**DATASET EXCERPTS:**
>>>>

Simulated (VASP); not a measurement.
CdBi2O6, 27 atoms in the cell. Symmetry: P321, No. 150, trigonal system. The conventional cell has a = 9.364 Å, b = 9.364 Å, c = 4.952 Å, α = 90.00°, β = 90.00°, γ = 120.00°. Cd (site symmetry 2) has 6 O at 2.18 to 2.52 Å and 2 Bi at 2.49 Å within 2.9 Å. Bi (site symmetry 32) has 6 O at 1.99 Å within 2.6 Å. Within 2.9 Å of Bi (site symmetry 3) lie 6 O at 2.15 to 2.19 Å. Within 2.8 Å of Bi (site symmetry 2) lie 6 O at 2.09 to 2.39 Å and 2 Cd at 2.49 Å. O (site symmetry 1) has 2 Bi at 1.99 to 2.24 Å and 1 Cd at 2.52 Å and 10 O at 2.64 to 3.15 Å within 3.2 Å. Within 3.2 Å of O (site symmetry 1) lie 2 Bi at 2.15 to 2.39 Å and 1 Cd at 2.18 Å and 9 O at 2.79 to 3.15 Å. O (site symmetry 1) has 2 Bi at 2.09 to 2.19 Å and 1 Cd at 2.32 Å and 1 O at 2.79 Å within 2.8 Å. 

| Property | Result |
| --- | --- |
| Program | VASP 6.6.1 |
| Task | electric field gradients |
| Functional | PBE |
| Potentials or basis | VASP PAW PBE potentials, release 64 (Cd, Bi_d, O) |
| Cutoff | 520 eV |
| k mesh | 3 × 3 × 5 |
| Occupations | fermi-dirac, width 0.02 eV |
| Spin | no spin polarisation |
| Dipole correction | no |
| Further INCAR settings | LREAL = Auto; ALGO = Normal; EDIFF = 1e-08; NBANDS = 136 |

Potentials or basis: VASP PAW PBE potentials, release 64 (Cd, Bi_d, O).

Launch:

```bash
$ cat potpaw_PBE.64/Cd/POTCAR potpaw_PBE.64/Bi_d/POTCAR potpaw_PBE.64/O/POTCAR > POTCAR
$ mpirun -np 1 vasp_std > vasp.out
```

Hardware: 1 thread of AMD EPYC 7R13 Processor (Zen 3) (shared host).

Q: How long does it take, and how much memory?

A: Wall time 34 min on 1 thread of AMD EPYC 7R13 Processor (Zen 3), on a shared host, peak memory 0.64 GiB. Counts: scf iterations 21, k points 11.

<<<<

**EXERCISE:** In exact wording, restate the lines of the data above from the first through the one holding "correction | no |", and stop after that line.

**EXERCISE ANSWER:**
Simulated (VASP); not a measurement.
CdBi2O6, 27 atoms in the cell. Symmetry: P321, No. 150, trigonal system. The conventional cell has a = 9.364 Å, b = 9.364 Å, c = 4.952 Å, α = 90.00°, β = 90.00°, γ = 120.00°. Cd (site symmetry 2) has 6 O at 2.18 to 2.52 Å and 2 Bi at 2.49 Å within 2.9 Å. Bi (site symmetry 32) has 6 O at 1.99 Å within 2.6 Å. Within 2.9 Å of Bi (site symmetry 3) lie 6 O at 2.15 to 2.19 Å. Within 2.8 Å of Bi (site symmetry 2) lie 6 O at 2.09 to 2.39 Å and 2 Cd at 2.49 Å. O (site symmetry 1) has 2 Bi at 1.99 to 2.24 Å and 1 Cd at 2.52 Å and 10 O at 2.64 to 3.15 Å within 3.2 Å. Within 3.2 Å of O (site symmetry 1) lie 2 Bi at 2.15 to 2.39 Å and 1 Cd at 2.18 Å and 9 O at 2.79 to 3.15 Å. O (site symmetry 1) has 2 Bi at 2.09 to 2.19 Å and 1 Cd at 2.32 Å and 1 O at 2.79 Å within 2.8 Å. 

| Property | Result |
| --- | --- |
| Program | VASP 6.6.1 |
| Task | electric field gradients |
| Functional | PBE |
| Potentials or basis | VASP PAW PBE potentials, release 64 (Cd, Bi_d, O) |
| Cutoff | 520 eV |
| k mesh | 3 × 3 × 5 |
| Occupations | fermi-dirac, width 0.02 eV |
| Spin | no spin polarisation |
| Dipole correction | no |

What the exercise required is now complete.